# [BRIEF]
Transcribe the records below. Leave nothing out and change nothing.

◆ ◆ ◆ ◆ ◆ ◆ ◆
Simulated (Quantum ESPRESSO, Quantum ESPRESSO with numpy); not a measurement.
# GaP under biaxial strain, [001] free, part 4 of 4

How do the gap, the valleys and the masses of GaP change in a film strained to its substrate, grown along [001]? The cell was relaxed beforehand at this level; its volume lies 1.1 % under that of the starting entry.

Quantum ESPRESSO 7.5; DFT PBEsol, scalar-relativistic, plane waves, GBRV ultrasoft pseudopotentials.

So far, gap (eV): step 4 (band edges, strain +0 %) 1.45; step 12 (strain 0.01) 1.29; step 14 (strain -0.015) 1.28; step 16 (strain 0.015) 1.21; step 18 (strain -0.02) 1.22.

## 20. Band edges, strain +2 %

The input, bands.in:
◆ ◆ ◆ ◆ ◆ ◆ ◆

# [RESPONSE BOX]
Simulated (Quantum ESPRESSO, Quantum ESPRESSO with numpy); not a measurement.
# GaP under biaxial strain, [001] free, part 4 of 4

How do the gap, the valleys and the masses of GaP change in a film strained to its substrate, grown along [001]? The cell was relaxed beforehand at this level; its volume lies 1.1 % under that of the starting entry.

Quantum ESPRESSO 7.5; DFT PBEsol, scalar-relativistic, plane waves, GBRV ultrasoft pseudopotentials.

So far, gap (eV): step 4 (band edges, strain +0 %) 1.45; step 12 (strain 0.01) 1.29; step 14 (strain -0.015) 1.28; step 16 (strain 0.015) 1.21; step 18 (strain -0.02) 1.22.

## 20. Band edges, strain +2 %

The input, bands.in:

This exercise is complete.